» **Material shown**
=== Section Start ===

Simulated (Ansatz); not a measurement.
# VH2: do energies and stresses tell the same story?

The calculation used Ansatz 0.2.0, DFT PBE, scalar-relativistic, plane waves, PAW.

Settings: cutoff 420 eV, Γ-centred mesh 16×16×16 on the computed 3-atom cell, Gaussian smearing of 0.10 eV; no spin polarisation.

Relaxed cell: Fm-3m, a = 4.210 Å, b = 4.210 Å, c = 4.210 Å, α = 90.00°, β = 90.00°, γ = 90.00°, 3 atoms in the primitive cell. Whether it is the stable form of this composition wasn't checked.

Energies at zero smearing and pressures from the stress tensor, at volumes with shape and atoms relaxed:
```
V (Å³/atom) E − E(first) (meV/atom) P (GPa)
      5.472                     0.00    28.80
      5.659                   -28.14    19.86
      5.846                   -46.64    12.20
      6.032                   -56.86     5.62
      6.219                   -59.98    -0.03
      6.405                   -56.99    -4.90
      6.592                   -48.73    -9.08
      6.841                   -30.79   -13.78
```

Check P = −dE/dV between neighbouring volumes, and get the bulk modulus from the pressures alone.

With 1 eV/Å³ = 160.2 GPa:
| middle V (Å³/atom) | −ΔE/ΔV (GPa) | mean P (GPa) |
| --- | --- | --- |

=== Section End ===

» **Exercise**
Using the records above, copy word for word the line with "The calculation used", the line with "Settings: cutoff 420", and every line between them.

» **Reply**
The calculation used Ansatz 0.2.0, DFT PBE, scalar-relativistic, plane waves, PAW.

Settings: cutoff 420 eV, Γ-centred mesh 16×16×16 on the computed 3-atom cell, Gaussian smearing of 0.10 eV; no spin polarisation.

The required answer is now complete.